» Records supplied
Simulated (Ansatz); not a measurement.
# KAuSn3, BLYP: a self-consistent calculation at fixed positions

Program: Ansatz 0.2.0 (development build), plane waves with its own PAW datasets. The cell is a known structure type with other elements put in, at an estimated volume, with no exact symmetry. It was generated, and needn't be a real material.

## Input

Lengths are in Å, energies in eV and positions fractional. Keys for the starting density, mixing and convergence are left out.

» Exercise
Retype all the records, matching them exactly.

» Response box
Simulated (Ansatz); not a measurement.
# KAuSn3, BLYP: a self-consistent calculation at fixed positions

Program: Ansatz 0.2.0 (development build), plane waves with its own PAW datasets. The cell is a known structure type with other elements put in, at an estimated volume, with no exact symmetry. It was generated, and needn't be a real material.

## Input

Lengths are in Å, energies in eV and positions fractional. Keys for the starting density, mixing and convergence are left out.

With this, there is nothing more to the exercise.